Data provided –
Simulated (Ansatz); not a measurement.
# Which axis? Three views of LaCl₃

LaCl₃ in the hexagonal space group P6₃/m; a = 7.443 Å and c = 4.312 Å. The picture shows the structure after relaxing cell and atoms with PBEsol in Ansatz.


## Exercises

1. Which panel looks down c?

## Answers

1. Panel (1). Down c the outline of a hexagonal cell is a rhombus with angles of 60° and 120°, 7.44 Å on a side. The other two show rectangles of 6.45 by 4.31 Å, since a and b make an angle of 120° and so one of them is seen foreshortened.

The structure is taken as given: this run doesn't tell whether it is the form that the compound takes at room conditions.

Requirement –
In the listing above, find the line with "## Exercises" and the line with "1. Panel (1).", then print exactly those two lines and every line between them, and nothing more.

Expected answer –
## Exercises

1. Which panel looks down c?

## Answers

1. Panel (1). Down c the outline of a hexagonal cell is a rhombus with angles of 60° and 120°, 7.44 Å on a side. The other two show rectangles of 6.45 by 4.31 Å, since a and b make an angle of 120° and so one of them is seen foreshortened.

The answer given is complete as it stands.